> **Exercise**
Consider the listing below. Extract exactly the lines from the line containing "-1.09 | 1.59 eV | 0.000 |" to the line containing "Q: Fill in the missing row.", both included.

> **Dataset extract**
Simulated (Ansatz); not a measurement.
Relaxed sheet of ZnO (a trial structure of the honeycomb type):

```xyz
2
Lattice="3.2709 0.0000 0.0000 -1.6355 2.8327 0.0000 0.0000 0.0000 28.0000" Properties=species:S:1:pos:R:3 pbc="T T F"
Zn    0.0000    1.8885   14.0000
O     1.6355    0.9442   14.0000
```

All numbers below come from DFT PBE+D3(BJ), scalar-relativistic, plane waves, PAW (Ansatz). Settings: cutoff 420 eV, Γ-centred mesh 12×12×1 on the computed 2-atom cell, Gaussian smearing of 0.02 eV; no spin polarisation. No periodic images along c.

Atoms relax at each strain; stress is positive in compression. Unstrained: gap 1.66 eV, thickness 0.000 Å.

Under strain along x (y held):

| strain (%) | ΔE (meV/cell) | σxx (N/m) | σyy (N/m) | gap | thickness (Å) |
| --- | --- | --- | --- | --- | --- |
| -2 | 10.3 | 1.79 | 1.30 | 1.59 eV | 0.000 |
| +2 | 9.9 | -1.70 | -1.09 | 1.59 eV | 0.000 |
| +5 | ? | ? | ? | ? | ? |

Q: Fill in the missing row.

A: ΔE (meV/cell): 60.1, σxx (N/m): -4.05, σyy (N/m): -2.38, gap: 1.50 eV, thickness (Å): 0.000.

> **Task solution**
| +2 | 9.9 | -1.70 | -1.09 | 1.59 eV | 0.000 |
| +5 | ? | ? | ? | ? | ? |

Q: Fill in the missing row.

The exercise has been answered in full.